All of the entries below need to be repeated exactly.

★ ★ ★
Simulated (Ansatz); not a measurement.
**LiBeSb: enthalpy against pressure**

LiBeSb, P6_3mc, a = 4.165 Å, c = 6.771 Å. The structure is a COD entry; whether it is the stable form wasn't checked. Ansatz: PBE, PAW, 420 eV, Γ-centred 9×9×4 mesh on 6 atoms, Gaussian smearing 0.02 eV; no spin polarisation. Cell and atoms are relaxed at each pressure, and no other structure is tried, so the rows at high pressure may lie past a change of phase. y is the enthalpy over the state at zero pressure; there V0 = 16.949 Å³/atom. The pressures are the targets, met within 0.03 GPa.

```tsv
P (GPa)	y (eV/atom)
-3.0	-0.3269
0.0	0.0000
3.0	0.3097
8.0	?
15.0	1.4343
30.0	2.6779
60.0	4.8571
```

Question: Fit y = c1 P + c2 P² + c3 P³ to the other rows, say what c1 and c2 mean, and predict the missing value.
★ ★ ★

_Response box_
Simulated (Ansatz); not a measurement.
**LiBeSb: enthalpy against pressure**

LiBeSb, P6_3mc, a = 4.165 Å, c = 6.771 Å. The structure is a COD entry; whether it is the stable form wasn't checked. Ansatz: PBE, PAW, 420 eV, Γ-centred 9×9×4 mesh on 6 atoms, Gaussian smearing 0.02 eV; no spin polarisation. Cell and atoms are relaxed at each pressure, and no other structure is tried, so the rows at high pressure may lie past a change of phase. y is the enthalpy over the state at zero pressure; there V0 = 16.949 Å³/atom. The pressures are the targets, met within 0.03 GPa.

```tsv
P (GPa)	y (eV/atom)
-3.0	-0.3269
0.0	0.0000
3.0	0.3097
8.0	?
15.0	1.4343
30.0	2.6779
60.0	4.8571
```

Question: Fit y = c1 P + c2 P² + c3 P³ to the other rows, say what c1 and c2 mean, and predict the missing value.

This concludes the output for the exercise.